> [INFORMATION GIVEN]
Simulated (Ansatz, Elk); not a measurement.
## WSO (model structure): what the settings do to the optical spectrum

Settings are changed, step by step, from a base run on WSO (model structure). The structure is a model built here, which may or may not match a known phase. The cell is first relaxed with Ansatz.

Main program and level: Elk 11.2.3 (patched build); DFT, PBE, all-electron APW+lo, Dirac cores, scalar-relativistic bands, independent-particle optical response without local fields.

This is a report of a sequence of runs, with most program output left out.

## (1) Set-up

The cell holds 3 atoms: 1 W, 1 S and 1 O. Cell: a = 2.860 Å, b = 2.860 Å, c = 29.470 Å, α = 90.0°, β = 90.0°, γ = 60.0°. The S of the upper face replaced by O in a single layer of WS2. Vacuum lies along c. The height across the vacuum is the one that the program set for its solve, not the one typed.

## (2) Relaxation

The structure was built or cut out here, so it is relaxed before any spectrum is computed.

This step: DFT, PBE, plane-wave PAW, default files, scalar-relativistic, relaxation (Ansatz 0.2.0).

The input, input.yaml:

> [WORK INSTRUCTION] Output, unchanged, the lines of the listing above from the first one through the one holding "## (1) Set-up". Leave out every line after it.

> [WORKED SOLUTION]
Simulated (Ansatz, Elk); not a measurement.
## WSO (model structure): what the settings do to the optical spectrum

Settings are changed, step by step, from a base run on WSO (model structure). The structure is a model built here, which may or may not match a known phase. The cell is first relaxed with Ansatz.

Main program and level: Elk 11.2.3 (patched build); DFT, PBE, all-electron APW+lo, Dirac cores, scalar-relativistic bands, independent-particle optical response without local fields.

This is a report of a sequence of runs, with most program output left out.

## (1) Set-up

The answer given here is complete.